======
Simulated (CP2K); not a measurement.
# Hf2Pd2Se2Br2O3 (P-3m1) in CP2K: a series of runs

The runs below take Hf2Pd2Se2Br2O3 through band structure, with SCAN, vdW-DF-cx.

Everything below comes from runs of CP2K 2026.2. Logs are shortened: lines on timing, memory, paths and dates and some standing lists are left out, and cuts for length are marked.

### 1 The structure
======

> **WORK TASK**: With every word kept as it is, set down the entries again.

> **WRITTEN ANSWER**:
Simulated (CP2K); not a measurement.
# Hf2Pd2Se2Br2O3 (P-3m1) in CP2K: a series of runs

The runs below take Hf2Pd2Se2Br2O3 through band structure, with SCAN, vdW-DF-cx.

Everything below comes from runs of CP2K 2026.2. Logs are shortened: lines on timing, memory, paths and dates and some standing lists are left out, and cuts for length are marked.

### 1 The structure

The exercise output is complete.